Task item ▸ Transcribe only the lines of the listing below from the one holding "- Rotational structure: rotational" through the one holding "- 1H NMR: chemical", inclusive, without any change.

[Start of section]

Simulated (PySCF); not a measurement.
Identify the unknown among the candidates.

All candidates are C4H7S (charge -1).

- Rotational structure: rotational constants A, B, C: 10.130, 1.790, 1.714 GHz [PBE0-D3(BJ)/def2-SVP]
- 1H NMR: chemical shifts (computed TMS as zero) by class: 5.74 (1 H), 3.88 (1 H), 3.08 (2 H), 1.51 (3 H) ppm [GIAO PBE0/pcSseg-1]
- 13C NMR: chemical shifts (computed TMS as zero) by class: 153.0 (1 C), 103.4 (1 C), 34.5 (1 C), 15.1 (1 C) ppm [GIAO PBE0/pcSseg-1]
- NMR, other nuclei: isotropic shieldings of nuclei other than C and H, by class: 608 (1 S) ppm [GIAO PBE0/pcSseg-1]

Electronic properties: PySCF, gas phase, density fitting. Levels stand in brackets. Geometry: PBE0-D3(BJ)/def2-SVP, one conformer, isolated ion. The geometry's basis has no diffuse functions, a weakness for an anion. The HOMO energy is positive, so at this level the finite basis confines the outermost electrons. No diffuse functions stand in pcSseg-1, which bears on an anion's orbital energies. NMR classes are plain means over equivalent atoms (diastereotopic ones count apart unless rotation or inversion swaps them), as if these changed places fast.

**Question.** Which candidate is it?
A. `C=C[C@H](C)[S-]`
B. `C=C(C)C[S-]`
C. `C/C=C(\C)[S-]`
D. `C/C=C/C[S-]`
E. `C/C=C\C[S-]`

[End of section]

Exercise result ▸
- Rotational structure: rotational constants A, B, C: 10.130, 1.790, 1.714 GHz [PBE0-D3(BJ)/def2-SVP]
- 1H NMR: chemical shifts (computed TMS as zero) by class: 5.74 (1 H), 3.88 (1 H), 3.08 (2 H), 1.51 (3 H) ppm [GIAO PBE0/pcSseg-1]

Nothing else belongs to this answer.